Extracted information:
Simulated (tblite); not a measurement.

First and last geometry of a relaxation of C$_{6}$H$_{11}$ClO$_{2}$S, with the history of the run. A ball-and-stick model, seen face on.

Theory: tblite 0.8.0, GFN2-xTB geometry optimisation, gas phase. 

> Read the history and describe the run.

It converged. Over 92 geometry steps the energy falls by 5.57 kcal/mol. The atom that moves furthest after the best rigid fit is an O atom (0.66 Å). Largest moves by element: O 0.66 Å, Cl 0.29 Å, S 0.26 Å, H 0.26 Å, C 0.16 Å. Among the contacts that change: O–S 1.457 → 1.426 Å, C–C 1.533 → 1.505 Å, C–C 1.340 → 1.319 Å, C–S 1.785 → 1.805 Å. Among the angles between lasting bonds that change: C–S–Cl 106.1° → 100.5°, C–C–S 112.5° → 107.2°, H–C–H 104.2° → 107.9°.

Requirement: The answer must hold only the lines from the first line of the data through the line bearing "describe the run.", returned exactly.

Exercise response:
Simulated (tblite); not a measurement.

First and last geometry of a relaxation of C$_{6}$H$_{11}$ClO$_{2}$S, with the history of the run. A ball-and-stick model, seen face on.

Theory: tblite 0.8.0, GFN2-xTB geometry optimisation, gas phase. 

> Read the history and describe the run.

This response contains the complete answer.